• _Work instruction_
The entire listing below is to be reproduced exactly.

━━━━━━
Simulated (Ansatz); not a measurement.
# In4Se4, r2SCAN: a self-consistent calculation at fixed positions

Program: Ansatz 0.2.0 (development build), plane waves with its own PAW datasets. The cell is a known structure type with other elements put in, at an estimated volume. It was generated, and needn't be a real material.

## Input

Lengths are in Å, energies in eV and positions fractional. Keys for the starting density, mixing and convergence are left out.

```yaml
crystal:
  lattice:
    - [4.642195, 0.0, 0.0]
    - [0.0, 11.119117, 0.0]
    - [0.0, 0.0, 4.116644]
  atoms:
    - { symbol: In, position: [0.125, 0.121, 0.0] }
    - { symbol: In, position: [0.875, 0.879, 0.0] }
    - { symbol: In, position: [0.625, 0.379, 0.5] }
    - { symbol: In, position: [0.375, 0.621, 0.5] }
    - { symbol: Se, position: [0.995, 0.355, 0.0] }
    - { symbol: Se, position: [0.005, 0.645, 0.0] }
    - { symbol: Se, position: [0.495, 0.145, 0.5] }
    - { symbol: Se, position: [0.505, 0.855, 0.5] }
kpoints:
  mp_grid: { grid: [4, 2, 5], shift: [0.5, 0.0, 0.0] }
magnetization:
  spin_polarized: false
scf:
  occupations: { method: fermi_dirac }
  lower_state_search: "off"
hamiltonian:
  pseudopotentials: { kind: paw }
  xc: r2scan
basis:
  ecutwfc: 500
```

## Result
━━━━━━

• _Task result_
Simulated (Ansatz); not a measurement.
# In4Se4, r2SCAN: a self-consistent calculation at fixed positions

Program: Ansatz 0.2.0 (development build), plane waves with its own PAW datasets. The cell is a known structure type with other elements put in, at an estimated volume. It was generated, and needn't be a real material.

## Input

Lengths are in Å, energies in eV and positions fractional. Keys for the starting density, mixing and convergence are left out.

```yaml
crystal:
  lattice:
    - [4.642195, 0.0, 0.0]
    - [0.0, 11.119117, 0.0]
    - [0.0, 0.0, 4.116644]
  atoms:
    - { symbol: In, position: [0.125, 0.121, 0.0] }
    - { symbol: In, position: [0.875, 0.879, 0.0] }
    - { symbol: In, position: [0.625, 0.379, 0.5] }
    - { symbol: In, position: [0.375, 0.621, 0.5] }
    - { symbol: Se, position: [0.995, 0.355, 0.0] }
    - { symbol: Se, position: [0.005, 0.645, 0.0] }
    - { symbol: Se, position: [0.495, 0.145, 0.5] }
    - { symbol: Se, position: [0.505, 0.855, 0.5] }
kpoints:
  mp_grid: { grid: [4, 2, 5], shift: [0.5, 0.0, 0.0] }
magnetization:
  spin_polarized: false
scf:
  occupations: { method: fermi_dirac }
  lower_state_search: "off"
hamiltonian:
  pseudopotentials: { kind: paw }
  xc: r2scan
basis:
  ecutwfc: 500
```

## Result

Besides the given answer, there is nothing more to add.